═══ DATA PROVIDED ═══

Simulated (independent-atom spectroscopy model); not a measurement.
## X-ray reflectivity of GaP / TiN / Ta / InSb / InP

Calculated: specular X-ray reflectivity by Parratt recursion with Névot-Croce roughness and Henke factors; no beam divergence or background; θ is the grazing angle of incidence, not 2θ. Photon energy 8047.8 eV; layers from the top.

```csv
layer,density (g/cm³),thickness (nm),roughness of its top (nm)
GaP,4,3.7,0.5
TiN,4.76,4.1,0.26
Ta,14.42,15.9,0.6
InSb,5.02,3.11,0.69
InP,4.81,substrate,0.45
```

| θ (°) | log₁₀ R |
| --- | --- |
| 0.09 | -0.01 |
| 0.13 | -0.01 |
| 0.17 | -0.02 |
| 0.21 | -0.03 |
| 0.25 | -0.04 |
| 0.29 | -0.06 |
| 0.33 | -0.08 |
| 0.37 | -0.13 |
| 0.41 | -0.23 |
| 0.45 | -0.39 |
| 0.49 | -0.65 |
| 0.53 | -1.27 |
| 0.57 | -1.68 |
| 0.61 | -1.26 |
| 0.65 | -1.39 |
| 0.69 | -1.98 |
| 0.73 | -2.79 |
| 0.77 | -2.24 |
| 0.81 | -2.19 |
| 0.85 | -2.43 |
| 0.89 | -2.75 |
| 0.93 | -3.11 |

═══

> [REQUIREMENT]: The entries above hold the needed span. Transcribe exactly the lines from the one with "(°) | log₁₀ R |" to the one with "0.89 | -2.75 |", both included.

> [TASK SOLUTION]:
| θ (°) | log₁₀ R |
| --- | --- |
| 0.09 | -0.01 |
| 0.13 | -0.01 |
| 0.17 | -0.02 |
| 0.21 | -0.03 |
| 0.25 | -0.04 |
| 0.29 | -0.06 |
| 0.33 | -0.08 |
| 0.37 | -0.13 |
| 0.41 | -0.23 |
| 0.45 | -0.39 |
| 0.49 | -0.65 |
| 0.53 | -1.27 |
| 0.57 | -1.68 |
| 0.61 | -1.26 |
| 0.65 | -1.39 |
| 0.69 | -1.98 |
| 0.73 | -2.79 |
| 0.77 | -2.24 |
| 0.81 | -2.19 |
| 0.85 | -2.43 |
| 0.89 | -2.75 |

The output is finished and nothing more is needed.